Input data:
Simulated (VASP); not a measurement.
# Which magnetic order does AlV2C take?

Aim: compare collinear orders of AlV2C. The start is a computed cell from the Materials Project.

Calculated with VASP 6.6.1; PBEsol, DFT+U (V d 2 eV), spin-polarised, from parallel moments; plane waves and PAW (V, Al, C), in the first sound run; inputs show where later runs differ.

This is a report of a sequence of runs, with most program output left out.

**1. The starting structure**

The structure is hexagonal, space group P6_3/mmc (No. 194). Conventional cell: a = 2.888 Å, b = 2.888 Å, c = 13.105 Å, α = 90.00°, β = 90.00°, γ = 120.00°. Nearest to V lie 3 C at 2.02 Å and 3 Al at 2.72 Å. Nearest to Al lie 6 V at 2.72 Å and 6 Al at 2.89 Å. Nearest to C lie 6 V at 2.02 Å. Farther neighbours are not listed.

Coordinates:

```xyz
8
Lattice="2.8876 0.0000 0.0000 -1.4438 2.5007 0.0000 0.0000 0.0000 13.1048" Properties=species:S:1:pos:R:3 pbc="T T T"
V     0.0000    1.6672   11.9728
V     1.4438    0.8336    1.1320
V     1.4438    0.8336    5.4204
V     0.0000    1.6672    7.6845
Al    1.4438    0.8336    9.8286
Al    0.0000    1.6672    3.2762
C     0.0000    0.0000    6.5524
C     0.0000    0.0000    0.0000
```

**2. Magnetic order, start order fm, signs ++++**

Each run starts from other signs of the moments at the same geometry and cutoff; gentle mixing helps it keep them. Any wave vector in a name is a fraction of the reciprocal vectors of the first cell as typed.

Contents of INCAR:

Assignment: From the first line of the data above to the line holding "Calculated with VASP", reproduce each line exactly; emit no other lines.

Answer area:
Simulated (VASP); not a measurement.
# Which magnetic order does AlV2C take?

Aim: compare collinear orders of AlV2C. The start is a computed cell from the Materials Project.

Calculated with VASP 6.6.1; PBEsol, DFT+U (V d 2 eV), spin-polarised, from parallel moments; plane waves and PAW (V, Al, C), in the first sound run; inputs show where later runs differ.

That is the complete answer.